-- REQUIRED ACTION --
Give every line of the records exactly, please, from the first up to and including the one containing "Sm–C (2.82 Å): the".

── INPUT DATA

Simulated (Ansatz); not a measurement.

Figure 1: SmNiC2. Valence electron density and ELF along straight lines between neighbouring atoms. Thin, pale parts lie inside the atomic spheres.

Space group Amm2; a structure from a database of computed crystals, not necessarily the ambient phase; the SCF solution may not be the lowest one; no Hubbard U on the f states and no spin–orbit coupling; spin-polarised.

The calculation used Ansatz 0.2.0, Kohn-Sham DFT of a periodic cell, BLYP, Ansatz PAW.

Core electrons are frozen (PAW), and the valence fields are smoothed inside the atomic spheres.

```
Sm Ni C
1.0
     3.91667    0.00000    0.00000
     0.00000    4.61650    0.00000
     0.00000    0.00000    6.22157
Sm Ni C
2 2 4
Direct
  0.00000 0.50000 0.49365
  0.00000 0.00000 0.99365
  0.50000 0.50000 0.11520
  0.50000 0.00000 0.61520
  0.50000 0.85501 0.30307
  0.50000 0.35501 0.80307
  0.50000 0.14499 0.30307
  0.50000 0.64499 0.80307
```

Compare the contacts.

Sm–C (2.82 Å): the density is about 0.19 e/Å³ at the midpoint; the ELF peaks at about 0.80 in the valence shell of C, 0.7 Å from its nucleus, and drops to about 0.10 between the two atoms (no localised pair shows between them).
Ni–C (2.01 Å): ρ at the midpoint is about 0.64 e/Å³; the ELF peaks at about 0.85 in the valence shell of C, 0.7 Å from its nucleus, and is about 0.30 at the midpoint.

────

-- RESULT --
Simulated (Ansatz); not a measurement.

Figure 1: SmNiC2. Valence electron density and ELF along straight lines between neighbouring atoms. Thin, pale parts lie inside the atomic spheres.

Space group Amm2; a structure from a database of computed crystals, not necessarily the ambient phase; the SCF solution may not be the lowest one; no Hubbard U on the f states and no spin–orbit coupling; spin-polarised.

The calculation used Ansatz 0.2.0, Kohn-Sham DFT of a periodic cell, BLYP, Ansatz PAW.

Core electrons are frozen (PAW), and the valence fields are smoothed inside the atomic spheres.

```
Sm Ni C
1.0
     3.91667    0.00000    0.00000
     0.00000    4.61650    0.00000
     0.00000    0.00000    6.22157
Sm Ni C
2 2 4
Direct
  0.00000 0.50000 0.49365
  0.00000 0.00000 0.99365
  0.50000 0.50000 0.11520
  0.50000 0.00000 0.61520
  0.50000 0.85501 0.30307
  0.50000 0.35501 0.80307
  0.50000 0.14499 0.30307
  0.50000 0.64499 0.80307
```

Compare the contacts.

Sm–C (2.82 Å): the density is about 0.19 e/Å³ at the midpoint; the ELF peaks at about 0.80 in the valence shell of C, 0.7 Å from its nucleus, and drops to about 0.10 between the two atoms (no localised pair shows between them).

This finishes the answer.